**Material shown**
>>>>
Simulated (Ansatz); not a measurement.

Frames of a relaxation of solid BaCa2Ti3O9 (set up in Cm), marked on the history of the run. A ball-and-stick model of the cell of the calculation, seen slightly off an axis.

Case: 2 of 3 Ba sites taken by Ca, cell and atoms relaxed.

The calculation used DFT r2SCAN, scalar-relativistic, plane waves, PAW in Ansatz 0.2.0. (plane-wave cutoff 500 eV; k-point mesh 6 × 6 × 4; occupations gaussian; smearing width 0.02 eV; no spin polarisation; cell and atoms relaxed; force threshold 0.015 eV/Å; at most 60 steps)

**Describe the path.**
<<<<

From the entries above, give again exactly the lines running from the line with "Case: 2 of 3" to the line with "The calculation used"; include both of those lines.

Case: 2 of 3 Ba sites taken by Ca, cell and atoms relaxed.

The calculation used DFT r2SCAN, scalar-relativistic, plane waves, PAW in Ansatz 0.2.0. (plane-wave cutoff 500 eV; k-point mesh 6 × 6 × 4; occupations gaussian; smearing width 0.02 eV; no spin polarisation; cell and atoms relaxed; force threshold 0.015 eV/Å; at most 60 steps)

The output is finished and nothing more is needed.